============

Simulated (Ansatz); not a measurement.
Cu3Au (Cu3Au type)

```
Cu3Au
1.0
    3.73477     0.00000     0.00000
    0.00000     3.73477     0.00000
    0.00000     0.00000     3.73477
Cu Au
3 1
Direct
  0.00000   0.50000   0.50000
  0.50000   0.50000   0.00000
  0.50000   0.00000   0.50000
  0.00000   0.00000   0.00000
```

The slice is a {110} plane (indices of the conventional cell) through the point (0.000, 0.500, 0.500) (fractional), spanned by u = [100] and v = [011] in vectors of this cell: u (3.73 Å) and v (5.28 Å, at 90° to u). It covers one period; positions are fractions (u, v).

============

» **WORK ORDER**: Copy out every record above once more, precisely as written.

» **TASK SOLUTION**:
Simulated (Ansatz); not a measurement.
Cu3Au (Cu3Au type)

```
Cu3Au
1.0
    3.73477     0.00000     0.00000
    0.00000     3.73477     0.00000
    0.00000     0.00000     3.73477
Cu Au
3 1
Direct
  0.00000   0.50000   0.50000
  0.50000   0.50000   0.00000
  0.50000   0.00000   0.50000
  0.00000   0.00000   0.00000
```

The slice is a {110} plane (indices of the conventional cell) through the point (0.000, 0.500, 0.500) (fractional), spanned by u = [100] and v = [011] in vectors of this cell: u (3.73 Å) and v (5.28 Å, at 90° to u). It covers one period; positions are fractions (u, v).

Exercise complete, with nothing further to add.